- **Activity**: From the listing below, copy only the lines running from the line that contains "The chain of" to the line that contains "The cell has", both included.

• • •

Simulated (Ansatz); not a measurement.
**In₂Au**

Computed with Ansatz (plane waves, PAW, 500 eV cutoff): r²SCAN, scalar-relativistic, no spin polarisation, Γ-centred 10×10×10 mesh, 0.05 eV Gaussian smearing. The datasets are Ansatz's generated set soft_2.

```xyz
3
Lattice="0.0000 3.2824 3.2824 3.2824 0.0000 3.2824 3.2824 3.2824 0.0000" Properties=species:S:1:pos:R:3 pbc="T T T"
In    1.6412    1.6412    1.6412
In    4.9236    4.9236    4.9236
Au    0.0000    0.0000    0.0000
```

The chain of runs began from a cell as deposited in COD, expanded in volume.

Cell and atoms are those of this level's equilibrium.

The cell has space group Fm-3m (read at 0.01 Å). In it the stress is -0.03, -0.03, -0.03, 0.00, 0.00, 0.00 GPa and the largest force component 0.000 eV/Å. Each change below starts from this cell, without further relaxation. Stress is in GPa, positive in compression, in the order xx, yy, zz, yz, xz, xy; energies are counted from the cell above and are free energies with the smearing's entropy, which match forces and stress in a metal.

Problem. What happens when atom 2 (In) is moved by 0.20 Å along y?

• • •

- **Problem solution**:
The chain of runs began from a cell as deposited in COD, expanded in volume.

Cell and atoms are those of this level's equilibrium.

The cell has space group Fm-3m (read at 0.01 Å). In it the stress is -0.03, -0.03, -0.03, 0.00, 0.00, 0.00 GPa and the largest force component 0.000 eV/Å. Each change below starts from this cell, without further relaxation. Stress is in GPa, positive in compression, in the order xx, yy, zz, yz, xz, xy; energies are counted from the cell above and are free energies with the smearing's entropy, which match forces and stress in a metal.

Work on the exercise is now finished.